▸ **Exercise**:
Produce as output only the lines below starting at the line with "(2) Estimate the pressure." and continuing through the line with "(2) -5.6 GPa.", each one exactly as written.

▸ **Data listing**:
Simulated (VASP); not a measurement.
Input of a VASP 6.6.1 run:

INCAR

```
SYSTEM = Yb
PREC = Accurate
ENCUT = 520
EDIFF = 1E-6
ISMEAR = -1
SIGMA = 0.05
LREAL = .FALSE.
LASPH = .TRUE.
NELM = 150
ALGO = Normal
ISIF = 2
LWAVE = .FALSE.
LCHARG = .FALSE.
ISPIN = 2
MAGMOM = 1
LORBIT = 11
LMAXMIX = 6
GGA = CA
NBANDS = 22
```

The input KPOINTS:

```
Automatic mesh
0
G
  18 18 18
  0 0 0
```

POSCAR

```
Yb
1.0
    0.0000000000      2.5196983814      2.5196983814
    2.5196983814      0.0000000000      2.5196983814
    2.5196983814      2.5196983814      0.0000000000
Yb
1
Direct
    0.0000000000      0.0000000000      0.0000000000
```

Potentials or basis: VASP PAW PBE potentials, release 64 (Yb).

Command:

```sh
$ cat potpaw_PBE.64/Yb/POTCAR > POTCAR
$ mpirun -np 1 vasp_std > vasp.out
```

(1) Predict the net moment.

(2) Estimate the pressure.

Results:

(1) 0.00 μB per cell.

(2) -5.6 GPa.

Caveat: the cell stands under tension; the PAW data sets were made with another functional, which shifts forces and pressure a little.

▸ **Worked solution**:
(2) Estimate the pressure.

Results:

(1) 0.00 μB per cell.

(2) -5.6 GPa.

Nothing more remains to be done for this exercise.